Data provided -
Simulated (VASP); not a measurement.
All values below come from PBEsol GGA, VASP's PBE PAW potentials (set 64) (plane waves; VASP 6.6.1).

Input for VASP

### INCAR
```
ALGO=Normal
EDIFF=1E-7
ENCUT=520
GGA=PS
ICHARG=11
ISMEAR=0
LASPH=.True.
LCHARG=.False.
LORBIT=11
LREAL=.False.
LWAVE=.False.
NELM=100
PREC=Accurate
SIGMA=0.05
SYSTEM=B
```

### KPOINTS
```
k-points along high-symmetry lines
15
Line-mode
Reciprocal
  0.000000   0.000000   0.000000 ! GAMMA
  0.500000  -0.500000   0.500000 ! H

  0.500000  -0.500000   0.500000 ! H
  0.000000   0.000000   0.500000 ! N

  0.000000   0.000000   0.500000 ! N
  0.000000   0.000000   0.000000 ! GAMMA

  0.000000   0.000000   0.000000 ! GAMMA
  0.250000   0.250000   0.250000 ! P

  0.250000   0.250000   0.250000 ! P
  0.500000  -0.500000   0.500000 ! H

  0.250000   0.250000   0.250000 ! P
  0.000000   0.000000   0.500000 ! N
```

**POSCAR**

Action item -
Each record has to be given again exactly as written.

Task solution -
Simulated (VASP); not a measurement.
All values below come from PBEsol GGA, VASP's PBE PAW potentials (set 64) (plane waves; VASP 6.6.1).

Input for VASP

### INCAR
```
ALGO=Normal
EDIFF=1E-7
ENCUT=520
GGA=PS
ICHARG=11
ISMEAR=0
LASPH=.True.
LCHARG=.False.
LORBIT=11
LREAL=.False.
LWAVE=.False.
NELM=100
PREC=Accurate
SIGMA=0.05
SYSTEM=B
```

### KPOINTS
```
k-points along high-symmetry lines
15
Line-mode
Reciprocal
  0.000000   0.000000   0.000000 ! GAMMA
  0.500000  -0.500000   0.500000 ! H

  0.500000  -0.500000   0.500000 ! H
  0.000000   0.000000   0.500000 ! N

  0.000000   0.000000   0.500000 ! N
  0.000000   0.000000   0.000000 ! GAMMA

  0.000000   0.000000   0.000000 ! GAMMA
  0.250000   0.250000   0.250000 ! P

  0.250000   0.250000   0.250000 ! P
  0.500000  -0.500000   0.500000 ! H

  0.250000   0.250000   0.250000 ! P
  0.000000   0.000000   0.500000 ! N
```

**POSCAR**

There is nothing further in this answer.